□ □ □ □ □

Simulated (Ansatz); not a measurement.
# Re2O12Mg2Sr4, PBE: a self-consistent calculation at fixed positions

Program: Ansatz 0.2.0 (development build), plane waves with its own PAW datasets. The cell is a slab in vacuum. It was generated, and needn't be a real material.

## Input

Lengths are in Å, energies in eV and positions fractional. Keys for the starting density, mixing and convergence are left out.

□ □ □ □ □

Required action> Retype all the data, keeping every character the same.

Task result>
Simulated (Ansatz); not a measurement.
# Re2O12Mg2Sr4, PBE: a self-consistent calculation at fixed positions

Program: Ansatz 0.2.0 (development build), plane waves with its own PAW datasets. The cell is a slab in vacuum. It was generated, and needn't be a real material.

## Input

Lengths are in Å, energies in eV and positions fractional. Keys for the starting density, mixing and convergence are left out.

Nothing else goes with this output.